→ Requirement:
Could you set down exactly the lines of the data below, starting at the one that holds "Computed with Ansatz" and ending at the one that holds "on this path?", both included, and only those?

→ Provided information:
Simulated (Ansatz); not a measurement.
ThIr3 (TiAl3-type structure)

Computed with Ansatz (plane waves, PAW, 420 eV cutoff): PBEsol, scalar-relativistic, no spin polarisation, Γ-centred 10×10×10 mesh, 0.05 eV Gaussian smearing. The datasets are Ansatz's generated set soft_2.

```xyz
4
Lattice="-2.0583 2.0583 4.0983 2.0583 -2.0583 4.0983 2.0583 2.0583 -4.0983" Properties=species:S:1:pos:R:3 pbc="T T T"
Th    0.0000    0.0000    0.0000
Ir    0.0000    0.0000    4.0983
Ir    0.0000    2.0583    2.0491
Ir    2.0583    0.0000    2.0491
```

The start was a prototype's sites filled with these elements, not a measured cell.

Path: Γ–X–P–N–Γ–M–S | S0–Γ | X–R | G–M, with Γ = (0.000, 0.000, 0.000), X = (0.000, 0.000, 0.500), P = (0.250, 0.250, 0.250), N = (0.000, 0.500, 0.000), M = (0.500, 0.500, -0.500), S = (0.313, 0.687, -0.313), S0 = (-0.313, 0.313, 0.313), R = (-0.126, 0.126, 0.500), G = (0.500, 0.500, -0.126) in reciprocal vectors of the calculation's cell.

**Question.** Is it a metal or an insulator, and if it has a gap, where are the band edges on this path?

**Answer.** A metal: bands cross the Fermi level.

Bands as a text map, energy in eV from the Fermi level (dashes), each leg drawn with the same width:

→ Answer area:
Computed with Ansatz (plane waves, PAW, 420 eV cutoff): PBEsol, scalar-relativistic, no spin polarisation, Γ-centred 10×10×10 mesh, 0.05 eV Gaussian smearing. The datasets are Ansatz's generated set soft_2.

```xyz
4
Lattice="-2.0583 2.0583 4.0983 2.0583 -2.0583 4.0983 2.0583 2.0583 -4.0983" Properties=species:S:1:pos:R:3 pbc="T T T"
Th    0.0000    0.0000    0.0000
Ir    0.0000    0.0000    4.0983
Ir    0.0000    2.0583    2.0491
Ir    2.0583    0.0000    2.0491
```

The start was a prototype's sites filled with these elements, not a measured cell.

Path: Γ–X–P–N–Γ–M–S | S0–Γ | X–R | G–M, with Γ = (0.000, 0.000, 0.000), X = (0.000, 0.000, 0.500), P = (0.250, 0.250, 0.250), N = (0.000, 0.500, 0.000), M = (0.500, 0.500, -0.500), S = (0.313, 0.687, -0.313), S0 = (-0.313, 0.313, 0.313), R = (-0.126, 0.126, 0.500), G = (0.500, 0.500, -0.126) in reciprocal vectors of the calculation's cell.

**Question.** Is it a metal or an insulator, and if it has a gap, where are the band edges on this path?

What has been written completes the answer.